★ ★ ★ ★ ★

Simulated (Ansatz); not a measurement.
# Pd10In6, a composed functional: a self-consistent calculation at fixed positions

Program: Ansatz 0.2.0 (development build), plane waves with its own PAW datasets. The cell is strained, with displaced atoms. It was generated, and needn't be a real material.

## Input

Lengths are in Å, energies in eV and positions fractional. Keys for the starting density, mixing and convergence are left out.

★ ★ ★ ★ ★

**Assigned task:** Write out the data above again, word for word.

**Exercise solution:**
Simulated (Ansatz); not a measurement.
# Pd10In6, a composed functional: a self-consistent calculation at fixed positions

Program: Ansatz 0.2.0 (development build), plane waves with its own PAW datasets. The cell is strained, with displaced atoms. It was generated, and needn't be a real material.

## Input

Lengths are in Å, energies in eV and positions fractional. Keys for the starting density, mixing and convergence are left out.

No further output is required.